──────── SOURCE INFORMATION ────────

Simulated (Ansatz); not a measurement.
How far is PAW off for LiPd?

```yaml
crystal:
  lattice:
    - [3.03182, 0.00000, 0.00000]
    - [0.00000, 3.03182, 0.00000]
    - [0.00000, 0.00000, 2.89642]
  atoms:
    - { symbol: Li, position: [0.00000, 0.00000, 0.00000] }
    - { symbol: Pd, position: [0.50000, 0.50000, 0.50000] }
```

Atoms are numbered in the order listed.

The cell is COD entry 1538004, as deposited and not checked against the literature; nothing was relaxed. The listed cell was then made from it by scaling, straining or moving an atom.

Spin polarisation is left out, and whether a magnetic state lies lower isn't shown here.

────────

- _WORK TASK_
Since only part of the listing is wanted, copy exactly the lines from the one holding "Atoms are numbered in the order listed." to the one holding "The cell is", both included.

- _TASK ANSWER_
Atoms are numbered in the order listed.

The cell is COD entry 1538004, as deposited and not checked against the literature; nothing was relaxed. The listed cell was then made from it by scaling, straining or moving an atom.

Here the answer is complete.